Work instruction:
Print, exactly as they stand, the lines from the start of the listing to the line containing "Method: DFT, PBEsol, all-electron", inclusive.

+++

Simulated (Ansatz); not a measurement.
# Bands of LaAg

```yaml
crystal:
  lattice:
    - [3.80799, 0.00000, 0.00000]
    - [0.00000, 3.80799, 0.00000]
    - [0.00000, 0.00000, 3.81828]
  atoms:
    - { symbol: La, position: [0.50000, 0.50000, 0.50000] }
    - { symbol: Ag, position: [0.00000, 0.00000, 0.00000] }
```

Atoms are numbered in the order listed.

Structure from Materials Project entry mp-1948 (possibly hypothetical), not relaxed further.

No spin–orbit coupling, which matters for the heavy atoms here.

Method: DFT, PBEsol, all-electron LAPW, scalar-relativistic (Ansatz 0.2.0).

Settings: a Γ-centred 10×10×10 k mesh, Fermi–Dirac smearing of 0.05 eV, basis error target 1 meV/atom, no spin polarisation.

+++

Your response:
Simulated (Ansatz); not a measurement.
# Bands of LaAg

```yaml
crystal:
  lattice:
    - [3.80799, 0.00000, 0.00000]
    - [0.00000, 3.80799, 0.00000]
    - [0.00000, 0.00000, 3.81828]
  atoms:
    - { symbol: La, position: [0.50000, 0.50000, 0.50000] }
    - { symbol: Ag, position: [0.00000, 0.00000, 0.00000] }
```

Atoms are numbered in the order listed.

Structure from Materials Project entry mp-1948 (possibly hypothetical), not relaxed further.

No spin–orbit coupling, which matters for the heavy atoms here.

Method: DFT, PBEsol, all-electron LAPW, scalar-relativistic (Ansatz 0.2.0).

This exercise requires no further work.